**Listed entries:**
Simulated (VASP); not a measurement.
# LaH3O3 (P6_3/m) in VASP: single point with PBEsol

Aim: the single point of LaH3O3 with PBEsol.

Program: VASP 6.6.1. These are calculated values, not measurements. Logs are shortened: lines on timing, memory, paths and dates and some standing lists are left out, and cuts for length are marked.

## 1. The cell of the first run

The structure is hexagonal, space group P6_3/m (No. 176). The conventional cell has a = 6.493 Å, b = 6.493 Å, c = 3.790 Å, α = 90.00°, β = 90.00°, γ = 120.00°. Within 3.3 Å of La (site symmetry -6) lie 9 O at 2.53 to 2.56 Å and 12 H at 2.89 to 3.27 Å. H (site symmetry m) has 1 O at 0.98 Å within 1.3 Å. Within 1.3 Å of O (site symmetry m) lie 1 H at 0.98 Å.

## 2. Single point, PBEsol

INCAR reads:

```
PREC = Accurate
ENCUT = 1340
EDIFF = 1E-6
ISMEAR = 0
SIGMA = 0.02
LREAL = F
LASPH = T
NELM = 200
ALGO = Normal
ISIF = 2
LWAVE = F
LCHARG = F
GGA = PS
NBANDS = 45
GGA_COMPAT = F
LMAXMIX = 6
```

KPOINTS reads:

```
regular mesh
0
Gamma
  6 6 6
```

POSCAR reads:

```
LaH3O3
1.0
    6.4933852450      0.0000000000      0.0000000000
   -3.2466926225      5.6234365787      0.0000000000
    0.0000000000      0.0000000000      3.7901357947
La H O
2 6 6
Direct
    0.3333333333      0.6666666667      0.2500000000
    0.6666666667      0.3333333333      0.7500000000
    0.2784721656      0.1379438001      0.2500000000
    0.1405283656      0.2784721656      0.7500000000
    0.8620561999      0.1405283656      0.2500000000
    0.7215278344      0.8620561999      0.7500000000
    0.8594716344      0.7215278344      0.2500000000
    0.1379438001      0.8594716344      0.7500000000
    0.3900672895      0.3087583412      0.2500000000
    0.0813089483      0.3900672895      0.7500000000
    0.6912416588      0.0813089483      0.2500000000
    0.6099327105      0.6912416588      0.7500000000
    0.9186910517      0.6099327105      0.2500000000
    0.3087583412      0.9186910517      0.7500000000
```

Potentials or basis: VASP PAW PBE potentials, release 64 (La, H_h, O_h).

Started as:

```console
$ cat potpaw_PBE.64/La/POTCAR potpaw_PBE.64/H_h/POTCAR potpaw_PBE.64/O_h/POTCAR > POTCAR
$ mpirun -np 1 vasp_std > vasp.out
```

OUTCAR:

**Work request:** The stretch of entries above that starts with the line containing "Aim: the single point of LaH3O3 with PBEsol." and goes on through the line containing "Program: VASP 6.6.1." is to be transcribed exactly, and no other line is to be transcribed.

**Task output:**
Aim: the single point of LaH3O3 with PBEsol.

Program: VASP 6.6.1. These are calculated values, not measurements. Logs are shortened: lines on timing, memory, paths and dates and some standing lists are left out, and cuts for length are marked.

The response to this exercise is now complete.